§ RECORDS PROVIDED:
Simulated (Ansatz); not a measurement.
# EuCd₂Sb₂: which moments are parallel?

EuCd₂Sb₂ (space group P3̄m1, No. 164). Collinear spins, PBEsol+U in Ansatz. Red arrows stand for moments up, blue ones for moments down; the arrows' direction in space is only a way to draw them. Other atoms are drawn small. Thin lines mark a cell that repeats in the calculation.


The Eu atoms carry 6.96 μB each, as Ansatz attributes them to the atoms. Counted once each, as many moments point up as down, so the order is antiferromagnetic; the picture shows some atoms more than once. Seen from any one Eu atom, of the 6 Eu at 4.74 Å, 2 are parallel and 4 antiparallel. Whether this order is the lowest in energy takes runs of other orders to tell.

§ TASK ITEM:
Using the material above, quote the first line and each line after it, stopping at and including the line that holds "EuCd₂Sb₂ (space group".

§ WRITTEN REPLY:
Simulated (Ansatz); not a measurement.
# EuCd₂Sb₂: which moments are parallel?

EuCd₂Sb₂ (space group P3̄m1, No. 164). Collinear spins, PBEsol+U in Ansatz. Red arrows stand for moments up, blue ones for moments down; the arrows' direction in space is only a way to draw them. Other atoms are drawn small. Thin lines mark a cell that repeats in the calculation.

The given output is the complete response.